+===+
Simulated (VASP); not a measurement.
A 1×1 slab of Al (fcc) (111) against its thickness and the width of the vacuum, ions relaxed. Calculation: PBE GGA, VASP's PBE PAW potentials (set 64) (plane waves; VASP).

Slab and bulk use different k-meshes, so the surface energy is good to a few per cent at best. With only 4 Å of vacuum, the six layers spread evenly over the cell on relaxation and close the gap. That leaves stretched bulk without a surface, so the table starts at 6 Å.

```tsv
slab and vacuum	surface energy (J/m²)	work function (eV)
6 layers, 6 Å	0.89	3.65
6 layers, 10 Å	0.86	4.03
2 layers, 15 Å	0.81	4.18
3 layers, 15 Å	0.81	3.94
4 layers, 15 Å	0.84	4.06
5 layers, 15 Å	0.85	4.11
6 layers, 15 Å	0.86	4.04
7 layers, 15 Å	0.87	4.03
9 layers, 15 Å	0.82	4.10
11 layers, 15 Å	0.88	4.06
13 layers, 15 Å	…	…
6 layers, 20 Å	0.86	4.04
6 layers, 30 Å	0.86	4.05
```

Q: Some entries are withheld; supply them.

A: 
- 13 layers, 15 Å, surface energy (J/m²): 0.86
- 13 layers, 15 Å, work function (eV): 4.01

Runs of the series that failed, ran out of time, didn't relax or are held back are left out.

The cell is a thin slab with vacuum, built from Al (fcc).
+===+

### [WORK ORDER]
Restate, please, word for word the span of records running from the first line to the line bearing "Runs of the", both included, and nothing outside it.

### [EXERCISE OUTPUT]
Simulated (VASP); not a measurement.
A 1×1 slab of Al (fcc) (111) against its thickness and the width of the vacuum, ions relaxed. Calculation: PBE GGA, VASP's PBE PAW potentials (set 64) (plane waves; VASP).

Slab and bulk use different k-meshes, so the surface energy is good to a few per cent at best. With only 4 Å of vacuum, the six layers spread evenly over the cell on relaxation and close the gap. That leaves stretched bulk without a surface, so the table starts at 6 Å.

```tsv
slab and vacuum	surface energy (J/m²)	work function (eV)
6 layers, 6 Å	0.89	3.65
6 layers, 10 Å	0.86	4.03
2 layers, 15 Å	0.81	4.18
3 layers, 15 Å	0.81	3.94
4 layers, 15 Å	0.84	4.06
5 layers, 15 Å	0.85	4.11
6 layers, 15 Å	0.86	4.04
7 layers, 15 Å	0.87	4.03
9 layers, 15 Å	0.82	4.10
11 layers, 15 Å	0.88	4.06
13 layers, 15 Å	…	…
6 layers, 20 Å	0.86	4.04
6 layers, 30 Å	0.86	4.05
```

Q: Some entries are withheld; supply them.

A: 
- 13 layers, 15 Å, surface energy (J/m²): 0.86
- 13 layers, 15 Å, work function (eV): 4.01

Runs of the series that failed, ran out of time, didn't relax or are held back are left out.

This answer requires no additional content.